→ **Data excerpts**:
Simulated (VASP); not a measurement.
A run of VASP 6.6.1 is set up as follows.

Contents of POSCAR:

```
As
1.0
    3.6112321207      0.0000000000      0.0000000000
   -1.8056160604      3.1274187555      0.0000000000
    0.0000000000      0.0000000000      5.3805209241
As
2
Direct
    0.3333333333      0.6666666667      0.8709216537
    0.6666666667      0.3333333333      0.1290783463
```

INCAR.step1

→ **Work instruction**: Output each record above exactly, omitting nothing.

→ **Response**:
Simulated (VASP); not a measurement.
A run of VASP 6.6.1 is set up as follows.

Contents of POSCAR:

```
As
1.0
    3.6112321207      0.0000000000      0.0000000000
   -1.8056160604      3.1274187555      0.0000000000
    0.0000000000      0.0000000000      5.3805209241
As
2
Direct
    0.3333333333      0.6666666667      0.8709216537
    0.6666666667      0.3333333333      0.1290783463
```

INCAR.step1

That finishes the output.